[RAW DATA]:
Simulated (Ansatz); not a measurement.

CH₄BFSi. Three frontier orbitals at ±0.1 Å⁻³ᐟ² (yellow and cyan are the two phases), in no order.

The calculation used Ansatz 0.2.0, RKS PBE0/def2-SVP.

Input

[WORK ORDER]:
For each record in the listing, output it again exactly.

[RESPONSE BOX]:
Simulated (Ansatz); not a measurement.

CH₄BFSi. Three frontier orbitals at ±0.1 Å⁻³ᐟ² (yellow and cyan are the two phases), in no order.

The calculation used Ansatz 0.2.0, RKS PBE0/def2-SVP.

Input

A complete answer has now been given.